- [DATASET EXTRACT]
..............................

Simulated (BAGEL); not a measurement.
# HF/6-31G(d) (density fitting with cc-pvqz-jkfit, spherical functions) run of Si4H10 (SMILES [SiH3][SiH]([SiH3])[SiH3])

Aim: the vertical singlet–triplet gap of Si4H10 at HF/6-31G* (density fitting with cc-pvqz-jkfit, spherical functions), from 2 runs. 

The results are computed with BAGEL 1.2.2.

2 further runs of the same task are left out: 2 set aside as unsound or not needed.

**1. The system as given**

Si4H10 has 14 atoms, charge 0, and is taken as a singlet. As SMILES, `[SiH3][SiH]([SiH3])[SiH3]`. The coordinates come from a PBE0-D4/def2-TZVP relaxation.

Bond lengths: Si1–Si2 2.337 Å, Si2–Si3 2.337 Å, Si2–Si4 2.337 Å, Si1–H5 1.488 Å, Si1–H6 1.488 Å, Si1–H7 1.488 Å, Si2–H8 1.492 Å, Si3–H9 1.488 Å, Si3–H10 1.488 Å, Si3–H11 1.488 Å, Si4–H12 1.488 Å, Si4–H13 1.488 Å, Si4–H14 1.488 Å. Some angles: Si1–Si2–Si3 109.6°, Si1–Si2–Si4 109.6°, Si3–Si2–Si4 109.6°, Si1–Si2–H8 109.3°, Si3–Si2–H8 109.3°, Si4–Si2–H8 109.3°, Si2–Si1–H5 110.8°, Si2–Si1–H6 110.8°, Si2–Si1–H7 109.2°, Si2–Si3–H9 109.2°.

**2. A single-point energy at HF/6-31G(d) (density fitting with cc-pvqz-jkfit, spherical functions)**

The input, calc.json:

..............................

- [WORK INSTRUCTION] Find the line with "system as given**" in the entries above. Retype it and each line after it, exactly, through the line with "Si4H10 has 14", and stop there.

- [TASK RESULT]
**1. The system as given**

Si4H10 has 14 atoms, charge 0, and is taken as a singlet. As SMILES, `[SiH3][SiH]([SiH3])[SiH3]`. The coordinates come from a PBE0-D4/def2-TZVP relaxation.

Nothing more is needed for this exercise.